◆ Required action ◆
Return only the lines running from the first line of the listing through the one with "-1.50 | 0.48 |", unchanged.

◆ Available data ◆
* * * * *

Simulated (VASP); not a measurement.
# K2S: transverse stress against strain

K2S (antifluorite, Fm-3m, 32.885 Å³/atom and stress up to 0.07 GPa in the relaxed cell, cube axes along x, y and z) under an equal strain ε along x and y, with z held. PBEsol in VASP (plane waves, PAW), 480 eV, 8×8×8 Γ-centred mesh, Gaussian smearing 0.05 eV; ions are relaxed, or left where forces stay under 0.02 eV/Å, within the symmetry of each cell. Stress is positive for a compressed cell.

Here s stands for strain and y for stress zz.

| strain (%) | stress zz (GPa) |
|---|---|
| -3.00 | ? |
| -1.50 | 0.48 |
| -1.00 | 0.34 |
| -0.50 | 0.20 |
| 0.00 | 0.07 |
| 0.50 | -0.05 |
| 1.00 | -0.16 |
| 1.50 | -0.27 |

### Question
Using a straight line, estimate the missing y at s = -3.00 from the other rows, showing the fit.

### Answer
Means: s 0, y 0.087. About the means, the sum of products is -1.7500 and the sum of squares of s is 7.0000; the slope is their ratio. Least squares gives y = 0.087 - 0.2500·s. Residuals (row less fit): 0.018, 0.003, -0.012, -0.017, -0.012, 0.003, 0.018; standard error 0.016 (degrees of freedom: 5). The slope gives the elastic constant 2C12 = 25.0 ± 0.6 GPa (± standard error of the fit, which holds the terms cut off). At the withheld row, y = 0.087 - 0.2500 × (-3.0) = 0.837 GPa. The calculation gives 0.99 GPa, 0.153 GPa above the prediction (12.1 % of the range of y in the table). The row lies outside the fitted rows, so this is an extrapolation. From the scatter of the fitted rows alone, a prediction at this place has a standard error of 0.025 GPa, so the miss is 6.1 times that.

* * * * *

◆ Written response ◆
Simulated (VASP); not a measurement.
# K2S: transverse stress against strain

K2S (antifluorite, Fm-3m, 32.885 Å³/atom and stress up to 0.07 GPa in the relaxed cell, cube axes along x, y and z) under an equal strain ε along x and y, with z held. PBEsol in VASP (plane waves, PAW), 480 eV, 8×8×8 Γ-centred mesh, Gaussian smearing 0.05 eV; ions are relaxed, or left where forces stay under 0.02 eV/Å, within the symmetry of each cell. Stress is positive for a compressed cell.

Here s stands for strain and y for stress zz.

| strain (%) | stress zz (GPa) |
|---|---|
| -3.00 | ? |
| -1.50 | 0.48 |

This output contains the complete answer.